● **Assignment**
In the entries that follow, copy exactly each line from the first through the line with "CALPHAD calculation (pycalphad, COST".

● **Material provided**
════════

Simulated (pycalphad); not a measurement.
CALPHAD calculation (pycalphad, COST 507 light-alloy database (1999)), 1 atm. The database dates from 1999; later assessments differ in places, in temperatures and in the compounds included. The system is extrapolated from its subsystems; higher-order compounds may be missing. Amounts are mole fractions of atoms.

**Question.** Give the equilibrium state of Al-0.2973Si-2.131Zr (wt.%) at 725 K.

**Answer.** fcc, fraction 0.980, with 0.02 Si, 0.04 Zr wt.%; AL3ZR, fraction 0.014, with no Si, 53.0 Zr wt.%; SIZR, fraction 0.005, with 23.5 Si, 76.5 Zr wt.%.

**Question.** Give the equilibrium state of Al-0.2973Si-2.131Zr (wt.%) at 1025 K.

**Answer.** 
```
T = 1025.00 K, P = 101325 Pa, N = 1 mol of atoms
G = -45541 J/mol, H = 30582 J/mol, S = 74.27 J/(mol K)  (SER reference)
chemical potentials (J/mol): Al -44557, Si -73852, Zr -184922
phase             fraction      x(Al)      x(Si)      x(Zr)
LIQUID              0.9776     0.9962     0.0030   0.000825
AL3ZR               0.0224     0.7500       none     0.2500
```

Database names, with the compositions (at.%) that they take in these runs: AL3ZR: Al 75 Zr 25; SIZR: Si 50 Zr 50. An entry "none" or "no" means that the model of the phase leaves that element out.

════════

● **Written answer**
Simulated (pycalphad); not a measurement.
CALPHAD calculation (pycalphad, COST 507 light-alloy database (1999)), 1 atm. The database dates from 1999; later assessments differ in places, in temperatures and in the compounds included. The system is extrapolated from its subsystems; higher-order compounds may be missing. Amounts are mole fractions of atoms.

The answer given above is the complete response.